***** Material supplied *****

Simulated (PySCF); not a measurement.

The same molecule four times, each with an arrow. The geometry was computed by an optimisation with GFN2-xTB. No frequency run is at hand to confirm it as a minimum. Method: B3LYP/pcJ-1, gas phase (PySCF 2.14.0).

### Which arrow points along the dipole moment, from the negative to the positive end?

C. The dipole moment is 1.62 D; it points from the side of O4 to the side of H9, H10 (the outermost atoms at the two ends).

*****

== Task item ==
Restate each record exactly as written.

== Task output ==
Simulated (PySCF); not a measurement.

The same molecule four times, each with an arrow. The geometry was computed by an optimisation with GFN2-xTB. No frequency run is at hand to confirm it as a minimum. Method: B3LYP/pcJ-1, gas phase (PySCF 2.14.0).

### Which arrow points along the dipole moment, from the negative to the positive end?

C. The dipole moment is 1.62 D; it points from the side of O4 to the side of H9, H10 (the outermost atoms at the two ends).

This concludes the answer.